### Given entries:
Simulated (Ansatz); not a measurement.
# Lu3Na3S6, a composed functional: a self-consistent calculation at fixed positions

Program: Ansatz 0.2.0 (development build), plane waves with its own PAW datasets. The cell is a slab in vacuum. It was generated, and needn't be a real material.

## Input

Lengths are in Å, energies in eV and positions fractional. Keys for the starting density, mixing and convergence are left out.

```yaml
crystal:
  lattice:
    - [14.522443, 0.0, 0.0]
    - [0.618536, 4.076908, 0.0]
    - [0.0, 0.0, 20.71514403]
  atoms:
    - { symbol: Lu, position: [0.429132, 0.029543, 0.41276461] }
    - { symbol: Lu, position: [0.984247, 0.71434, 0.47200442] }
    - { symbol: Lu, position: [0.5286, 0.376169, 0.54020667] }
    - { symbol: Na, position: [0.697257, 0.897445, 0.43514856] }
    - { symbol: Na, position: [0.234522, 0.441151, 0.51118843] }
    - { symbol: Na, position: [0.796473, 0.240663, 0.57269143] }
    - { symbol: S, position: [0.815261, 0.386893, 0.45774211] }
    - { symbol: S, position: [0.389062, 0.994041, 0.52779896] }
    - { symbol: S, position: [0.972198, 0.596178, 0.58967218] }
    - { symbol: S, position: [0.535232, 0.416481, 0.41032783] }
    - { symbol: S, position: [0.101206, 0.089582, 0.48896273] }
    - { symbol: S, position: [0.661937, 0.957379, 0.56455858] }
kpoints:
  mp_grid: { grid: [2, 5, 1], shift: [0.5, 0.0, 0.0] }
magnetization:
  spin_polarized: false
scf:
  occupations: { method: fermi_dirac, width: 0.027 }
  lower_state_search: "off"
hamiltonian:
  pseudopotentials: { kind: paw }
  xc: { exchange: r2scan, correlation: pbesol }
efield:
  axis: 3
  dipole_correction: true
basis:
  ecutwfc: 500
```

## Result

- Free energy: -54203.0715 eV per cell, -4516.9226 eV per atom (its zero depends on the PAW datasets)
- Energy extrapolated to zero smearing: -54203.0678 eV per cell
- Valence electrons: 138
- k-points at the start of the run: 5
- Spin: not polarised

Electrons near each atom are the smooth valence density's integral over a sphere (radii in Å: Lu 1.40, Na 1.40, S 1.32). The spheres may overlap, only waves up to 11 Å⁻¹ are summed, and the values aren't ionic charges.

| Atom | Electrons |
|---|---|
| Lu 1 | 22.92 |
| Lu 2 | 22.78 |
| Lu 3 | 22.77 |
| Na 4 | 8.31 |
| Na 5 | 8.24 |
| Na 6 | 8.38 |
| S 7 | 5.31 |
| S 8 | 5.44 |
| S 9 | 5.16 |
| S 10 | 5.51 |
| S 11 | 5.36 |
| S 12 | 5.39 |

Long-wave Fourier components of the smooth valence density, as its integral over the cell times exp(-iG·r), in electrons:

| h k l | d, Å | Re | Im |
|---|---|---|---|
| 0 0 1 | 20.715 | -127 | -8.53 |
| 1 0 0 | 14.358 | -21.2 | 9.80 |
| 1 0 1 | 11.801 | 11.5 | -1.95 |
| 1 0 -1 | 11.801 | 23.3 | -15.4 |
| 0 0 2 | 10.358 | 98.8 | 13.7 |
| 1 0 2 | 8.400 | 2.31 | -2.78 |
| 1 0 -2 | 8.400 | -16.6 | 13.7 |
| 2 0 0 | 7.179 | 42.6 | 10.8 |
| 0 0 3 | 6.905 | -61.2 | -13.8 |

### Work task:
The required output is the exact run of lines from the beginning of the listing above to the line that contains "- Spin: not polarised", inclusive of both.

### Task output:
Simulated (Ansatz); not a measurement.
# Lu3Na3S6, a composed functional: a self-consistent calculation at fixed positions

Program: Ansatz 0.2.0 (development build), plane waves with its own PAW datasets. The cell is a slab in vacuum. It was generated, and needn't be a real material.

## Input

Lengths are in Å, energies in eV and positions fractional. Keys for the starting density, mixing and convergence are left out.

```yaml
crystal:
  lattice:
    - [14.522443, 0.0, 0.0]
    - [0.618536, 4.076908, 0.0]
    - [0.0, 0.0, 20.71514403]
  atoms:
    - { symbol: Lu, position: [0.429132, 0.029543, 0.41276461] }
    - { symbol: Lu, position: [0.984247, 0.71434, 0.47200442] }
    - { symbol: Lu, position: [0.5286, 0.376169, 0.54020667] }
    - { symbol: Na, position: [0.697257, 0.897445, 0.43514856] }
    - { symbol: Na, position: [0.234522, 0.441151, 0.51118843] }
    - { symbol: Na, position: [0.796473, 0.240663, 0.57269143] }
    - { symbol: S, position: [0.815261, 0.386893, 0.45774211] }
    - { symbol: S, position: [0.389062, 0.994041, 0.52779896] }
    - { symbol: S, position: [0.972198, 0.596178, 0.58967218] }
    - { symbol: S, position: [0.535232, 0.416481, 0.41032783] }
    - { symbol: S, position: [0.101206, 0.089582, 0.48896273] }
    - { symbol: S, position: [0.661937, 0.957379, 0.56455858] }
kpoints:
  mp_grid: { grid: [2, 5, 1], shift: [0.5, 0.0, 0.0] }
magnetization:
  spin_polarized: false
scf:
  occupations: { method: fermi_dirac, width: 0.027 }
  lower_state_search: "off"
hamiltonian:
  pseudopotentials: { kind: paw }
  xc: { exchange: r2scan, correlation: pbesol }
efield:
  axis: 3
  dipole_correction: true
basis:
  ecutwfc: 500
```

## Result

- Free energy: -54203.0715 eV per cell, -4516.9226 eV per atom (its zero depends on the PAW datasets)
- Energy extrapolated to zero smearing: -54203.0678 eV per cell
- Valence electrons: 138
- k-points at the start of the run: 5
- Spin: not polarised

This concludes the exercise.